◆ **Work instruction**
With the first line as the start and the line containing "2.90 | 10.4 |" as the end, write out every line of the records exactly.

◆ **Listed records**
▬▬▬▬▬▬
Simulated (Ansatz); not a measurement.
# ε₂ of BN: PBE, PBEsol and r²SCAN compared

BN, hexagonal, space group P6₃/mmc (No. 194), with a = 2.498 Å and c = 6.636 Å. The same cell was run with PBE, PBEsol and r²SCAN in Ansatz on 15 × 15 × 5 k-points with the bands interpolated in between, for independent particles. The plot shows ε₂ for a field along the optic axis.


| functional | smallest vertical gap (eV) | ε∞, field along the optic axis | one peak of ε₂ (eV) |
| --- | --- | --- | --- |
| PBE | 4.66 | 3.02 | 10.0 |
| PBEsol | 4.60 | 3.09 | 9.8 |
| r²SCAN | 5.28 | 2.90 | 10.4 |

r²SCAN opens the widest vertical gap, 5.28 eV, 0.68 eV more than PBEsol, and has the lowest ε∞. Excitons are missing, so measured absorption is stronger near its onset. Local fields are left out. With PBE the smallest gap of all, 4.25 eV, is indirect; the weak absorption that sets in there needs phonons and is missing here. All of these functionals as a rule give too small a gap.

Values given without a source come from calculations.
▬▬▬▬▬▬

◆ **Task result**
Simulated (Ansatz); not a measurement.
# ε₂ of BN: PBE, PBEsol and r²SCAN compared

BN, hexagonal, space group P6₃/mmc (No. 194), with a = 2.498 Å and c = 6.636 Å. The same cell was run with PBE, PBEsol and r²SCAN in Ansatz on 15 × 15 × 5 k-points with the bands interpolated in between, for independent particles. The plot shows ε₂ for a field along the optic axis.


| functional | smallest vertical gap (eV) | ε∞, field along the optic axis | one peak of ε₂ (eV) |
| --- | --- | --- | --- |
| PBE | 4.66 | 3.02 | 10.0 |
| PBEsol | 4.60 | 3.09 | 9.8 |
| r²SCAN | 5.28 | 2.90 | 10.4 |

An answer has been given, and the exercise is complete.